Requirement => Reproduce the records exactly through the line with "Wall times, medians".

Given records =>
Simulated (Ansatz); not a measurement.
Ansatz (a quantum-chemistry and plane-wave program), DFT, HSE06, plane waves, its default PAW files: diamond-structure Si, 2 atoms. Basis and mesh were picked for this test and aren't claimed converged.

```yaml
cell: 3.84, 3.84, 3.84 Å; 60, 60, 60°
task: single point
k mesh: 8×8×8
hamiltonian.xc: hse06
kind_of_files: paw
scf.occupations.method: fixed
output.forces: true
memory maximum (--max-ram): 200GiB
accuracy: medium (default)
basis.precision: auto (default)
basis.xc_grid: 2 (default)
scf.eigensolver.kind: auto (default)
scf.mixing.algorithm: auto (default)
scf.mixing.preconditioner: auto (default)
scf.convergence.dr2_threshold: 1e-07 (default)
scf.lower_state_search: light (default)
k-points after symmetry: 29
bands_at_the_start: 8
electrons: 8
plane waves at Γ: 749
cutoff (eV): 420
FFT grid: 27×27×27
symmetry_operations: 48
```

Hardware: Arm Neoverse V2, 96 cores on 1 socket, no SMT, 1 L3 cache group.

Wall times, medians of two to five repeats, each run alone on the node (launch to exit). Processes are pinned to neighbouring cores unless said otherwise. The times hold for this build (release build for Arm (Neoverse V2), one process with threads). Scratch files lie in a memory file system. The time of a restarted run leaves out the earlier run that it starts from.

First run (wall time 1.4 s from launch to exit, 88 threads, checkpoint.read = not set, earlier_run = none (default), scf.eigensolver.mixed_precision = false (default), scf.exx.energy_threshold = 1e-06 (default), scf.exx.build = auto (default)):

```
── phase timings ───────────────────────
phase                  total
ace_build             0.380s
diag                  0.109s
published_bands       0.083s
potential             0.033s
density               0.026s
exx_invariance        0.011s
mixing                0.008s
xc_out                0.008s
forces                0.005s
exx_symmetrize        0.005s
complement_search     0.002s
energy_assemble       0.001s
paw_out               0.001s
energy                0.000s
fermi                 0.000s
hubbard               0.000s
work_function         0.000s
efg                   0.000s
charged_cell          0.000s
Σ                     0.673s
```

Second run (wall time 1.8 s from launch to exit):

Task response =>
Simulated (Ansatz); not a measurement.
Ansatz (a quantum-chemistry and plane-wave program), DFT, HSE06, plane waves, its default PAW files: diamond-structure Si, 2 atoms. Basis and mesh were picked for this test and aren't claimed converged.

```yaml
cell: 3.84, 3.84, 3.84 Å; 60, 60, 60°
task: single point
k mesh: 8×8×8
hamiltonian.xc: hse06
kind_of_files: paw
scf.occupations.method: fixed
output.forces: true
memory maximum (--max-ram): 200GiB
accuracy: medium (default)
basis.precision: auto (default)
basis.xc_grid: 2 (default)
scf.eigensolver.kind: auto (default)
scf.mixing.algorithm: auto (default)
scf.mixing.preconditioner: auto (default)
scf.convergence.dr2_threshold: 1e-07 (default)
scf.lower_state_search: light (default)
k-points after symmetry: 29
bands_at_the_start: 8
electrons: 8
plane waves at Γ: 749
cutoff (eV): 420
FFT grid: 27×27×27
symmetry_operations: 48
```

Hardware: Arm Neoverse V2, 96 cores on 1 socket, no SMT, 1 L3 cache group.

Wall times, medians of two to five repeats, each run alone on the node (launch to exit). Processes are pinned to neighbouring cores unless said otherwise. The times hold for this build (release build for Arm (Neoverse V2), one process with threads). Scratch files lie in a memory file system. The time of a restarted run leaves out the earlier run that it starts from.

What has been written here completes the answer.